• _Supplied information_
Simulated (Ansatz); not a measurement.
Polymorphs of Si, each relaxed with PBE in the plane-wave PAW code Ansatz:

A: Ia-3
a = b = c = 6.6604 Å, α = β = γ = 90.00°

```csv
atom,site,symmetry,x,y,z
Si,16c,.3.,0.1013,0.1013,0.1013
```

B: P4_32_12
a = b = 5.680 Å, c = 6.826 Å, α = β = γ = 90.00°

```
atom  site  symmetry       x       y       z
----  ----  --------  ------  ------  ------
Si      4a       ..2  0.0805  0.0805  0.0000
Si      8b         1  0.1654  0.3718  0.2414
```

• _Work request_
Without altering a single word, write out the whole listing.

• _Written reply_
Simulated (Ansatz); not a measurement.
Polymorphs of Si, each relaxed with PBE in the plane-wave PAW code Ansatz:

A: Ia-3
a = b = c = 6.6604 Å, α = β = γ = 90.00°

```csv
atom,site,symmetry,x,y,z
Si,16c,.3.,0.1013,0.1013,0.1013
```

B: P4_32_12
a = b = 5.680 Å, c = 6.826 Å, α = β = γ = 90.00°

```
atom  site  symmetry       x       y       z
----  ----  --------  ------  ------  ------
Si      4a       ..2  0.0805  0.0805  0.0000
Si      8b         1  0.1654  0.3718  0.2414
```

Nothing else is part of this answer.